**WORK INSTRUCTION**: Please write out, exactly as given, every line of the entries below up to and including the line with "Solution. 1.11 eV, direct.".

**LISTED RECORDS**:
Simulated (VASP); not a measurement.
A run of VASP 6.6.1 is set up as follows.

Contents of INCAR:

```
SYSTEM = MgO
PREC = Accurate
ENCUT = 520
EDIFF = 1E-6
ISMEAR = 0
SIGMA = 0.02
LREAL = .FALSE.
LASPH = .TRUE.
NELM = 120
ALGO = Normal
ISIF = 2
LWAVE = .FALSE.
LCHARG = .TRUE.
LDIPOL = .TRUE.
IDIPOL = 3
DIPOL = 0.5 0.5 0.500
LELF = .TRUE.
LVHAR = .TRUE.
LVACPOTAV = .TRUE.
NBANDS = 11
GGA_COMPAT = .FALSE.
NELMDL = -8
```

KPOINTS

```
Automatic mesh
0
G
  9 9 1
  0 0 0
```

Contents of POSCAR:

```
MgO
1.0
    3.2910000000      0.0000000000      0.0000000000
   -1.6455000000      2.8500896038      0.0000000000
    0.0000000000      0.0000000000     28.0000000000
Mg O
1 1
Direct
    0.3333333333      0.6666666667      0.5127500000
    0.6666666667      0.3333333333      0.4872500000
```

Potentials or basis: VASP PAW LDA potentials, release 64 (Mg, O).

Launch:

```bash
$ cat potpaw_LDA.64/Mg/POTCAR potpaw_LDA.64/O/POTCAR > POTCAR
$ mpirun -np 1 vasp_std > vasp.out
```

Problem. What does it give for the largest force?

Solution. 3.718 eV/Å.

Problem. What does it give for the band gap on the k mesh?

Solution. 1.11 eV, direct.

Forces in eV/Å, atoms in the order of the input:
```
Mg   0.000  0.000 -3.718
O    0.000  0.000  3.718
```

**RESPONSE AREA**:
Simulated (VASP); not a measurement.
A run of VASP 6.6.1 is set up as follows.

Contents of INCAR:

```
SYSTEM = MgO
PREC = Accurate
ENCUT = 520
EDIFF = 1E-6
ISMEAR = 0
SIGMA = 0.02
LREAL = .FALSE.
LASPH = .TRUE.
NELM = 120
ALGO = Normal
ISIF = 2
LWAVE = .FALSE.
LCHARG = .TRUE.
LDIPOL = .TRUE.
IDIPOL = 3
DIPOL = 0.5 0.5 0.500
LELF = .TRUE.
LVHAR = .TRUE.
LVACPOTAV = .TRUE.
NBANDS = 11
GGA_COMPAT = .FALSE.
NELMDL = -8
```

KPOINTS

```
Automatic mesh
0
G
  9 9 1
  0 0 0
```

Contents of POSCAR:

```
MgO
1.0
    3.2910000000      0.0000000000      0.0000000000
   -1.6455000000      2.8500896038      0.0000000000
    0.0000000000      0.0000000000     28.0000000000
Mg O
1 1
Direct
    0.3333333333      0.6666666667      0.5127500000
    0.6666666667      0.3333333333      0.4872500000
```

Potentials or basis: VASP PAW LDA potentials, release 64 (Mg, O).

Launch:

```bash
$ cat potpaw_LDA.64/Mg/POTCAR potpaw_LDA.64/O/POTCAR > POTCAR
$ mpirun -np 1 vasp_std > vasp.out
```

Problem. What does it give for the largest force?

Solution. 3.718 eV/Å.

Problem. What does it give for the band gap on the k mesh?

Solution. 1.11 eV, direct.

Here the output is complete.